-- Work order --
A verbatim copy of each record is required.

#### Exercise data

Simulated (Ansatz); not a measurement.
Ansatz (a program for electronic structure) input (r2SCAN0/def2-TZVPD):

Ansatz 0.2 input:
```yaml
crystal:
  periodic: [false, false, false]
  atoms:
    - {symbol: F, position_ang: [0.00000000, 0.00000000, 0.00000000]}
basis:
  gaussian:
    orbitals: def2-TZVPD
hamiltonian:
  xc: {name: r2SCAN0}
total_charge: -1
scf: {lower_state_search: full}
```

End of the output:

########

-- Task answer --
Simulated (Ansatz); not a measurement.
Ansatz (a program for electronic structure) input (r2SCAN0/def2-TZVPD):

Ansatz 0.2 input:
```yaml
crystal:
  periodic: [false, false, false]
  atoms:
    - {symbol: F, position_ang: [0.00000000, 0.00000000, 0.00000000]}
basis:
  gaussian:
    orbitals: def2-TZVPD
hamiltonian:
  xc: {name: r2SCAN0}
total_charge: -1
scf: {lower_state_search: full}
```

End of the output:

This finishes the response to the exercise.